■ Brief: Once the line containing "VASP's potentials were" has been written out, stop; until then, restate each line of the entries below word for word from the first.

::::::::::

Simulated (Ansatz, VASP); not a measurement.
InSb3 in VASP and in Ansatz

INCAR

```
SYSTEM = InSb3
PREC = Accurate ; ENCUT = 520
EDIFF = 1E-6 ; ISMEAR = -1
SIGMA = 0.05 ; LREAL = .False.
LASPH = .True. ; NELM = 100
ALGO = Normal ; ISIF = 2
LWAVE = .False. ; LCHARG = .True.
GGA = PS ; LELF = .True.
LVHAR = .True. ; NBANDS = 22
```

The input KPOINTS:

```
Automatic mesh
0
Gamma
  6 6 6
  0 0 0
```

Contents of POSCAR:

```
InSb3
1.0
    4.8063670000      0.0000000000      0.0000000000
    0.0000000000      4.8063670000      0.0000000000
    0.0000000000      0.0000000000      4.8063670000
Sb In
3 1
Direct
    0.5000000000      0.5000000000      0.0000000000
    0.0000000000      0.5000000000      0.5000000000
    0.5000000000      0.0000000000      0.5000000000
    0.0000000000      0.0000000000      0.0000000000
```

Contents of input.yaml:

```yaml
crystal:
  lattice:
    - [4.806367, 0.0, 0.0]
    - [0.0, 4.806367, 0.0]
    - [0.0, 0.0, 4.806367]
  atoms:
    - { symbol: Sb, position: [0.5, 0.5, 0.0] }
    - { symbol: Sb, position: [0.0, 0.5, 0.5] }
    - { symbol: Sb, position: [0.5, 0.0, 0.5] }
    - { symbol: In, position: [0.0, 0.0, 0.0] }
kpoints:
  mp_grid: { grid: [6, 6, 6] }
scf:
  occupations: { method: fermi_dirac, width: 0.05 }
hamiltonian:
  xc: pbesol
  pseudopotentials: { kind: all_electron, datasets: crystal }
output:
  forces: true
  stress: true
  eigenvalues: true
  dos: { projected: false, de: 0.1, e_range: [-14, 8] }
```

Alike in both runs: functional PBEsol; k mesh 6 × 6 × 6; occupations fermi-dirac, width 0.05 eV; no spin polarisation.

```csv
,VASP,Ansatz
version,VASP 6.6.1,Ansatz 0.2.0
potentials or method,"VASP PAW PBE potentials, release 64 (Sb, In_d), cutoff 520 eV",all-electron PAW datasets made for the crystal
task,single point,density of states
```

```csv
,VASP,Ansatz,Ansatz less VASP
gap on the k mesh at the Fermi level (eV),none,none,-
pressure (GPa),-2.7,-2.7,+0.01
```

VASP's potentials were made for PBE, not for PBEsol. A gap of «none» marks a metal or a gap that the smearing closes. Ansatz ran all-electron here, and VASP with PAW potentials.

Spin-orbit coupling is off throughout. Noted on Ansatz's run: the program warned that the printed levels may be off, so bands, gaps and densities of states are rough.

::::::::::

■ Task result:
Simulated (Ansatz, VASP); not a measurement.
InSb3 in VASP and in Ansatz

INCAR

```
SYSTEM = InSb3
PREC = Accurate ; ENCUT = 520
EDIFF = 1E-6 ; ISMEAR = -1
SIGMA = 0.05 ; LREAL = .False.
LASPH = .True. ; NELM = 100
ALGO = Normal ; ISIF = 2
LWAVE = .False. ; LCHARG = .True.
GGA = PS ; LELF = .True.
LVHAR = .True. ; NBANDS = 22
```

The input KPOINTS:

```
Automatic mesh
0
Gamma
  6 6 6
  0 0 0
```

Contents of POSCAR:

```
InSb3
1.0
    4.8063670000      0.0000000000      0.0000000000
    0.0000000000      4.8063670000      0.0000000000
    0.0000000000      0.0000000000      4.8063670000
Sb In
3 1
Direct
    0.5000000000      0.5000000000      0.0000000000
    0.0000000000      0.5000000000      0.5000000000
    0.5000000000      0.0000000000      0.5000000000
    0.0000000000      0.0000000000      0.0000000000
```

Contents of input.yaml:

```yaml
crystal:
  lattice:
    - [4.806367, 0.0, 0.0]
    - [0.0, 4.806367, 0.0]
    - [0.0, 0.0, 4.806367]
  atoms:
    - { symbol: Sb, position: [0.5, 0.5, 0.0] }
    - { symbol: Sb, position: [0.0, 0.5, 0.5] }
    - { symbol: Sb, position: [0.5, 0.0, 0.5] }
    - { symbol: In, position: [0.0, 0.0, 0.0] }
kpoints:
  mp_grid: { grid: [6, 6, 6] }
scf:
  occupations: { method: fermi_dirac, width: 0.05 }
hamiltonian:
  xc: pbesol
  pseudopotentials: { kind: all_electron, datasets: crystal }
output:
  forces: true
  stress: true
  eigenvalues: true
  dos: { projected: false, de: 0.1, e_range: [-14, 8] }
```

Alike in both runs: functional PBEsol; k mesh 6 × 6 × 6; occupations fermi-dirac, width 0.05 eV; no spin polarisation.

```csv
,VASP,Ansatz
version,VASP 6.6.1,Ansatz 0.2.0
potentials or method,"VASP PAW PBE potentials, release 64 (Sb, In_d), cutoff 520 eV",all-electron PAW datasets made for the crystal
task,single point,density of states
```

```csv
,VASP,Ansatz,Ansatz less VASP
gap on the k mesh at the Fermi level (eV),none,none,-
pressure (GPa),-2.7,-2.7,+0.01
```

VASP's potentials were made for PBE, not for PBEsol. A gap of «none» marks a metal or a gap that the smearing closes. Ansatz ran all-electron here, and VASP with PAW potentials.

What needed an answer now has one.